> [ACTION ITEM]: After locating the line with "The (11-20) surface" in the data that follows, return it and every later line exactly, up to and including the line with "The numbers are".

*** EXERCISE DATA Section Begins ***

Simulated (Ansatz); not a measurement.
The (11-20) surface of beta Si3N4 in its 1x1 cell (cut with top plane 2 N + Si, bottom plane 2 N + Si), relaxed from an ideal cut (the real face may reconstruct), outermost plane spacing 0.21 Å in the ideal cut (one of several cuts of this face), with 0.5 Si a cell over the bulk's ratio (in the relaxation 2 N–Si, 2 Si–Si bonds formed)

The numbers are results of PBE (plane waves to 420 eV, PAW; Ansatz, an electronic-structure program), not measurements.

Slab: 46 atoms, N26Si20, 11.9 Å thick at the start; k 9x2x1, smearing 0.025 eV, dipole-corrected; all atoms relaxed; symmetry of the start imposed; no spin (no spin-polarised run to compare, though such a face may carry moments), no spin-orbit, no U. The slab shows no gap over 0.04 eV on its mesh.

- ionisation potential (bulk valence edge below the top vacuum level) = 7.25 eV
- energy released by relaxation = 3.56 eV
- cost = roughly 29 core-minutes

*** EXERCISE DATA Section Ends ***

> [YOUR RESPONSE]:
The (11-20) surface of beta Si3N4 in its 1x1 cell (cut with top plane 2 N + Si, bottom plane 2 N + Si), relaxed from an ideal cut (the real face may reconstruct), outermost plane spacing 0.21 Å in the ideal cut (one of several cuts of this face), with 0.5 Si a cell over the bulk's ratio (in the relaxation 2 N–Si, 2 Si–Si bonds formed)

The numbers are results of PBE (plane waves to 420 eV, PAW; Ansatz, an electronic-structure program), not measurements.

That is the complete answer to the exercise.